Work request: What is needed is an exact copy of every record.

═════ Given records

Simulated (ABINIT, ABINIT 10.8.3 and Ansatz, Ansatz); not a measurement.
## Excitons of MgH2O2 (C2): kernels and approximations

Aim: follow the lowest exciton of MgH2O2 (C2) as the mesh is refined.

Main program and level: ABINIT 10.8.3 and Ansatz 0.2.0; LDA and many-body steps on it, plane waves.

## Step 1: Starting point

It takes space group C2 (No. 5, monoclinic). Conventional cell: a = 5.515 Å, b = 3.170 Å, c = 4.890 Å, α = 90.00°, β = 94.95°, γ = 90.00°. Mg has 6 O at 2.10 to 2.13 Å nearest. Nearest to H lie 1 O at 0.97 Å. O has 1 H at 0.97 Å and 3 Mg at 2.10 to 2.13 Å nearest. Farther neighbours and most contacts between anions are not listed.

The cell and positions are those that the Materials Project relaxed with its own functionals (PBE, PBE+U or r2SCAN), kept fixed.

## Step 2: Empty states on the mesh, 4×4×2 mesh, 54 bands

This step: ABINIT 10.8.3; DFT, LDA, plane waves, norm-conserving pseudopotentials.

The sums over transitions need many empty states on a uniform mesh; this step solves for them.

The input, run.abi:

══════════

Answer section:
Simulated (ABINIT, ABINIT 10.8.3 and Ansatz, Ansatz); not a measurement.
## Excitons of MgH2O2 (C2): kernels and approximations

Aim: follow the lowest exciton of MgH2O2 (C2) as the mesh is refined.

Main program and level: ABINIT 10.8.3 and Ansatz 0.2.0; LDA and many-body steps on it, plane waves.

## Step 1: Starting point

It takes space group C2 (No. 5, monoclinic). Conventional cell: a = 5.515 Å, b = 3.170 Å, c = 4.890 Å, α = 90.00°, β = 94.95°, γ = 90.00°. Mg has 6 O at 2.10 to 2.13 Å nearest. Nearest to H lie 1 O at 0.97 Å. O has 1 H at 0.97 Å and 3 Mg at 2.10 to 2.13 Å nearest. Farther neighbours and most contacts between anions are not listed.

The cell and positions are those that the Materials Project relaxed with its own functionals (PBE, PBE+U or r2SCAN), kept fixed.

## Step 2: Empty states on the mesh, 4×4×2 mesh, 54 bands

This step: ABINIT 10.8.3; DFT, LDA, plane waves, norm-conserving pseudopotentials.

The sums over transitions need many empty states on a uniform mesh; this step solves for them.

The input, run.abi:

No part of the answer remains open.